..............................
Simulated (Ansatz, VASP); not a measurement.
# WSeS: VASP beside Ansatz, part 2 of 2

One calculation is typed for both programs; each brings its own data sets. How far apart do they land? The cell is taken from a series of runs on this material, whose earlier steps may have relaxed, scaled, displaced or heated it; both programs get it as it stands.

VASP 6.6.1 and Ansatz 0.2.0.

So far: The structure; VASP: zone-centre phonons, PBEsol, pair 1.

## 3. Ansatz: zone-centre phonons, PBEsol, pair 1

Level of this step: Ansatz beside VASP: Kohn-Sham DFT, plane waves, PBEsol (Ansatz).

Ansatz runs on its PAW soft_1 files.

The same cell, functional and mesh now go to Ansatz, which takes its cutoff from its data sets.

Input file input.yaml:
..............................

■ WORK REQUEST: Of all the entries above, repeat only the lines from the line that has "Level of this" to the line that has "The same cell, functional", both lines included, exactly.

■ TASK RESPONSE:
Level of this step: Ansatz beside VASP: Kohn-Sham DFT, plane waves, PBEsol (Ansatz).

Ansatz runs on its PAW soft_1 files.

The same cell, functional and mesh now go to Ansatz, which takes its cutoff from its data sets.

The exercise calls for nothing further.